(Brief) Every line from the top of the material through the line holding "The steps of" should be copied exactly, and only those lines.

(Supplied entries)
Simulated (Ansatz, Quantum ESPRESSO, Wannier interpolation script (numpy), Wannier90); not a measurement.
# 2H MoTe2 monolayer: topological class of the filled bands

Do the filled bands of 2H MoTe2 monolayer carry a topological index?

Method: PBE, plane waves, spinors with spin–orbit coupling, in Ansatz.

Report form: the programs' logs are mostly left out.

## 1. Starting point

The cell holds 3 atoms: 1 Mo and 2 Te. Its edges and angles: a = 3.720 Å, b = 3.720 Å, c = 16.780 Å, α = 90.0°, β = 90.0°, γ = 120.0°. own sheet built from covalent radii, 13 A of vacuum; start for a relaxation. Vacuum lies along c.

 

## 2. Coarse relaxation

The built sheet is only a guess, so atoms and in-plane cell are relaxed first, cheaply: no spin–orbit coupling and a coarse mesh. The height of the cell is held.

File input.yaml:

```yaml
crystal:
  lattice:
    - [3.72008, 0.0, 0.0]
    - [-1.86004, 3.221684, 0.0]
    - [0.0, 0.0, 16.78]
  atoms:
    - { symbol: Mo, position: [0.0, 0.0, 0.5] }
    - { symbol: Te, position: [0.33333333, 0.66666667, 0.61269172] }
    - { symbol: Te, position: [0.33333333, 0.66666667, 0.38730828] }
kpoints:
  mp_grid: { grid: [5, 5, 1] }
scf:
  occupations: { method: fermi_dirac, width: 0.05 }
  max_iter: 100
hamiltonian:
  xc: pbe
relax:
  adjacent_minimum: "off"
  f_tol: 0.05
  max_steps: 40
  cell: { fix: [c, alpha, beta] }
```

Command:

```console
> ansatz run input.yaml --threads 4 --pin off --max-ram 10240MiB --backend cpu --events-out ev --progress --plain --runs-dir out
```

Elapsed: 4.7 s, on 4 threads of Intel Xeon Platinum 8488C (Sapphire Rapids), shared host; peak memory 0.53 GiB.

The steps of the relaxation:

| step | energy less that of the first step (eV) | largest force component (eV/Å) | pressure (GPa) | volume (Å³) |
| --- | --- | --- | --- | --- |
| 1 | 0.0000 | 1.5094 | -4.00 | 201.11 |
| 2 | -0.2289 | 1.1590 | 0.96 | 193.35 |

(Exercise answer)
Simulated (Ansatz, Quantum ESPRESSO, Wannier interpolation script (numpy), Wannier90); not a measurement.
# 2H MoTe2 monolayer: topological class of the filled bands

Do the filled bands of 2H MoTe2 monolayer carry a topological index?

Method: PBE, plane waves, spinors with spin–orbit coupling, in Ansatz.

Report form: the programs' logs are mostly left out.

## 1. Starting point

The cell holds 3 atoms: 1 Mo and 2 Te. Its edges and angles: a = 3.720 Å, b = 3.720 Å, c = 16.780 Å, α = 90.0°, β = 90.0°, γ = 120.0°. own sheet built from covalent radii, 13 A of vacuum; start for a relaxation. Vacuum lies along c.

 

## 2. Coarse relaxation

The built sheet is only a guess, so atoms and in-plane cell are relaxed first, cheaply: no spin–orbit coupling and a coarse mesh. The height of the cell is held.

File input.yaml:

```yaml
crystal:
  lattice:
    - [3.72008, 0.0, 0.0]
    - [-1.86004, 3.221684, 0.0]
    - [0.0, 0.0, 16.78]
  atoms:
    - { symbol: Mo, position: [0.0, 0.0, 0.5] }
    - { symbol: Te, position: [0.33333333, 0.66666667, 0.61269172] }
    - { symbol: Te, position: [0.33333333, 0.66666667, 0.38730828] }
kpoints:
  mp_grid: { grid: [5, 5, 1] }
scf:
  occupations: { method: fermi_dirac, width: 0.05 }
  max_iter: 100
hamiltonian:
  xc: pbe
relax:
  adjacent_minimum: "off"
  f_tol: 0.05
  max_steps: 40
  cell: { fix: [c, alpha, beta] }
```

Command:

```console
> ansatz run input.yaml --threads 4 --pin off --max-ram 10240MiB --backend cpu --events-out ev --progress --plain --runs-dir out
```

Elapsed: 4.7 s, on 4 threads of Intel Xeon Platinum 8488C (Sapphire Rapids), shared host; peak memory 0.53 GiB.

The steps of the relaxation:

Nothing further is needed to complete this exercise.